• Extracted data:
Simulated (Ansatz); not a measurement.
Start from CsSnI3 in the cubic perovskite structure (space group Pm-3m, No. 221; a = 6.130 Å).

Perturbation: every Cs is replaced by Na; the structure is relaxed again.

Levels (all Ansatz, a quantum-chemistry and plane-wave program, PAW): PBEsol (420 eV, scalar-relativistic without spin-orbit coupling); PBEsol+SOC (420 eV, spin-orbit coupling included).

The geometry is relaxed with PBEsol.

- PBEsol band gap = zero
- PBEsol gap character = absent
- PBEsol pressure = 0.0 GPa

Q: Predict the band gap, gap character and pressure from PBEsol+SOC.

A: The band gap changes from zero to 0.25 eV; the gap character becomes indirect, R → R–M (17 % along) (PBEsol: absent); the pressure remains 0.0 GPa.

• Assigned task: The material above should be retyped in full, exactly as given.

• Answer section:
Simulated (Ansatz); not a measurement.
Start from CsSnI3 in the cubic perovskite structure (space group Pm-3m, No. 221; a = 6.130 Å).

Perturbation: every Cs is replaced by Na; the structure is relaxed again.

Levels (all Ansatz, a quantum-chemistry and plane-wave program, PAW): PBEsol (420 eV, scalar-relativistic without spin-orbit coupling); PBEsol+SOC (420 eV, spin-orbit coupling included).

The geometry is relaxed with PBEsol.

- PBEsol band gap = zero
- PBEsol gap character = absent
- PBEsol pressure = 0.0 GPa

Q: Predict the band gap, gap character and pressure from PBEsol+SOC.

A: The band gap changes from zero to 0.25 eV; the gap character becomes indirect, R → R–M (17 % along) (PBEsol: absent); the pressure remains 0.0 GPa.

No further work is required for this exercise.